## Work request
Once the line containing "3d10 4s1 4p1" has been copied, stop; copy every line before it exactly, beginning with the first line of the material below.

================================

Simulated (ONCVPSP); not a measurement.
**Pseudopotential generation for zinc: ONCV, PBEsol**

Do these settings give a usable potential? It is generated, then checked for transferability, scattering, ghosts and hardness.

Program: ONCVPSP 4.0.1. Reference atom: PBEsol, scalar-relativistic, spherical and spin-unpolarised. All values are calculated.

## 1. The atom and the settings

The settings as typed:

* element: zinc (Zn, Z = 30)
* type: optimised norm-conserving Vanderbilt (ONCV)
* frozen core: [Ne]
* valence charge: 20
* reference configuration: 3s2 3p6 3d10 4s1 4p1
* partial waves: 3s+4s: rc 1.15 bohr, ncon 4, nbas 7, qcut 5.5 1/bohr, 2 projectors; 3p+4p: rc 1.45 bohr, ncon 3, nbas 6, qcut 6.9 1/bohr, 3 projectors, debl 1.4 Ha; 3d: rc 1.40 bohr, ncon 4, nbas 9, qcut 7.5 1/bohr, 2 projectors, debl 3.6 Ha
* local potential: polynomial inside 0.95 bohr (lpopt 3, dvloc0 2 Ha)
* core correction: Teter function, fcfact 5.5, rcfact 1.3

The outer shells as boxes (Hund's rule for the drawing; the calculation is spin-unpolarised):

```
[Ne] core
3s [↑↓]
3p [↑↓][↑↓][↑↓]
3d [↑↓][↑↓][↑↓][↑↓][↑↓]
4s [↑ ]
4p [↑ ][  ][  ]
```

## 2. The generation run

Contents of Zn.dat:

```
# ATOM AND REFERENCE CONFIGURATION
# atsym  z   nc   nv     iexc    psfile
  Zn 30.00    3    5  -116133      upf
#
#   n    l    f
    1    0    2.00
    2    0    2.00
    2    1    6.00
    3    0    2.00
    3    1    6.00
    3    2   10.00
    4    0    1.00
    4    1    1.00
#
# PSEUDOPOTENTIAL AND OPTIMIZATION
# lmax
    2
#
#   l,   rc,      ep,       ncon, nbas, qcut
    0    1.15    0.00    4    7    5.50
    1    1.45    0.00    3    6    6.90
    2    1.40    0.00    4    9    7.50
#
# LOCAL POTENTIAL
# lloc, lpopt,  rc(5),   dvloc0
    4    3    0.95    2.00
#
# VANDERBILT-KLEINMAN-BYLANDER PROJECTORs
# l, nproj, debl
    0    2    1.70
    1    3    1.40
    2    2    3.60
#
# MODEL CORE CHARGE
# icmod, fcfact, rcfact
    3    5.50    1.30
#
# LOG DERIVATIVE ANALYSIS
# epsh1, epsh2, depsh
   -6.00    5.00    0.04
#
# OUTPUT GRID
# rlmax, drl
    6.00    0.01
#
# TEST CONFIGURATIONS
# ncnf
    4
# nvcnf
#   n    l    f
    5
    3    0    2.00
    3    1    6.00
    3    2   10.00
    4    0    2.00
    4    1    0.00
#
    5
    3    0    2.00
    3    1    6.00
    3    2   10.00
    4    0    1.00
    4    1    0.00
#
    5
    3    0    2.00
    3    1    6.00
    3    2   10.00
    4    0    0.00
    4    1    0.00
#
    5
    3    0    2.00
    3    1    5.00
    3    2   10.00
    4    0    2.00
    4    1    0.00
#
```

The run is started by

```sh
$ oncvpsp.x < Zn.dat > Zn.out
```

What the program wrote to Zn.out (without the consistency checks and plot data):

================================

## Expected answer
Simulated (ONCVPSP); not a measurement.
**Pseudopotential generation for zinc: ONCV, PBEsol**

Do these settings give a usable potential? It is generated, then checked for transferability, scattering, ghosts and hardness.

Program: ONCVPSP 4.0.1. Reference atom: PBEsol, scalar-relativistic, spherical and spin-unpolarised. All values are calculated.

## 1. The atom and the settings

The settings as typed:

* element: zinc (Zn, Z = 30)
* type: optimised norm-conserving Vanderbilt (ONCV)
* frozen core: [Ne]
* valence charge: 20
* reference configuration: 3s2 3p6 3d10 4s1 4p1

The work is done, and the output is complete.